> Required action
Set down the lines below exactly as they stand, please. Go from the first through the one containing "k-mesh | 0 eV |".

Input data section start
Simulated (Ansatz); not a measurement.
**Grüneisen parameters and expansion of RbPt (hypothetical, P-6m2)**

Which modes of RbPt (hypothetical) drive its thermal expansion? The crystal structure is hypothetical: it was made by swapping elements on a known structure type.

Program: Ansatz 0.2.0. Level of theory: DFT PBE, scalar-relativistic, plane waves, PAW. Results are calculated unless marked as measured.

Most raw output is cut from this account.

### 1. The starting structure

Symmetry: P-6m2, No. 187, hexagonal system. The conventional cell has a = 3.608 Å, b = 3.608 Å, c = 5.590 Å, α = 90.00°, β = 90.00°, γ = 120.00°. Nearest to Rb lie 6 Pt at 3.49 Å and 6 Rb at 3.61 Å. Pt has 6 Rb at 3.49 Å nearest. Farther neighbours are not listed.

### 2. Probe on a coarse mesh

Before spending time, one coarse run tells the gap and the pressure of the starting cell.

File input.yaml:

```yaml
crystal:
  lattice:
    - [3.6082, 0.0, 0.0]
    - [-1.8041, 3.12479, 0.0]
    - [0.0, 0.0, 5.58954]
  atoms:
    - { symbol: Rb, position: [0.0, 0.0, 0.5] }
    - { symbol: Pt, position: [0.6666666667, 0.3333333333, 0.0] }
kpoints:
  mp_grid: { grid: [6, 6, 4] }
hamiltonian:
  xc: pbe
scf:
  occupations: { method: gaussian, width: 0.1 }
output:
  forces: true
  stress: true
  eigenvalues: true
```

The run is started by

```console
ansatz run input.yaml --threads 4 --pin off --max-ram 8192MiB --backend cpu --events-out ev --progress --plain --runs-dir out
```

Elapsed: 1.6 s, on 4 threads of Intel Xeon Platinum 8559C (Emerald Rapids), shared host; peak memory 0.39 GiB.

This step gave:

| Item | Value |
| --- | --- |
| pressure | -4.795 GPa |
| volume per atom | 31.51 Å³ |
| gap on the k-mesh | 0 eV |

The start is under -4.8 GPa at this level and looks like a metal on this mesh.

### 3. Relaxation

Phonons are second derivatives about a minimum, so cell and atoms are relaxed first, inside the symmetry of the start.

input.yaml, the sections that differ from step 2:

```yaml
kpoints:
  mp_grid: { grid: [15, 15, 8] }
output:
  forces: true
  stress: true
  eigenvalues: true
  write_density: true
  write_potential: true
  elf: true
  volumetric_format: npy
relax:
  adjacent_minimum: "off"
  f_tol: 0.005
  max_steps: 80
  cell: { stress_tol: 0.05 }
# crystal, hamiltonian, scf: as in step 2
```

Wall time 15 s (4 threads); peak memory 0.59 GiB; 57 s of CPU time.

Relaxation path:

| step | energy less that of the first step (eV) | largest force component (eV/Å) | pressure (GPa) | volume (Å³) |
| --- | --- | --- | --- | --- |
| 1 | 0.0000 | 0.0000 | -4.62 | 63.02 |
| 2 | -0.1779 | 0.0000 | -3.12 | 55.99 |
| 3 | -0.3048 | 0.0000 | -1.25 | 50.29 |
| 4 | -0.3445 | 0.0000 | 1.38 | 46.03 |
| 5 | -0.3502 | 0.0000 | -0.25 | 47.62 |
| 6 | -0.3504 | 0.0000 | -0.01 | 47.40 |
Input data section end

> Task output
Simulated (Ansatz); not a measurement.
**Grüneisen parameters and expansion of RbPt (hypothetical, P-6m2)**

Which modes of RbPt (hypothetical) drive its thermal expansion? The crystal structure is hypothetical: it was made by swapping elements on a known structure type.

Program: Ansatz 0.2.0. Level of theory: DFT PBE, scalar-relativistic, plane waves, PAW. Results are calculated unless marked as measured.

Most raw output is cut from this account.

### 1. The starting structure

Symmetry: P-6m2, No. 187, hexagonal system. The conventional cell has a = 3.608 Å, b = 3.608 Å, c = 5.590 Å, α = 90.00°, β = 90.00°, γ = 120.00°. Nearest to Rb lie 6 Pt at 3.49 Å and 6 Rb at 3.61 Å. Pt has 6 Rb at 3.49 Å nearest. Farther neighbours are not listed.

### 2. Probe on a coarse mesh

Before spending time, one coarse run tells the gap and the pressure of the starting cell.

File input.yaml:

```yaml
crystal:
  lattice:
    - [3.6082, 0.0, 0.0]
    - [-1.8041, 3.12479, 0.0]
    - [0.0, 0.0, 5.58954]
  atoms:
    - { symbol: Rb, position: [0.0, 0.0, 0.5] }
    - { symbol: Pt, position: [0.6666666667, 0.3333333333, 0.0] }
kpoints:
  mp_grid: { grid: [6, 6, 4] }
hamiltonian:
  xc: pbe
scf:
  occupations: { method: gaussian, width: 0.1 }
output:
  forces: true
  stress: true
  eigenvalues: true
```

The run is started by

```console
ansatz run input.yaml --threads 4 --pin off --max-ram 8192MiB --backend cpu --events-out ev --progress --plain --runs-dir out
```

Elapsed: 1.6 s, on 4 threads of Intel Xeon Platinum 8559C (Emerald Rapids), shared host; peak memory 0.39 GiB.

This step gave:

| Item | Value |
| --- | --- |
| pressure | -4.795 GPa |
| volume per atom | 31.51 Å³ |
| gap on the k-mesh | 0 eV |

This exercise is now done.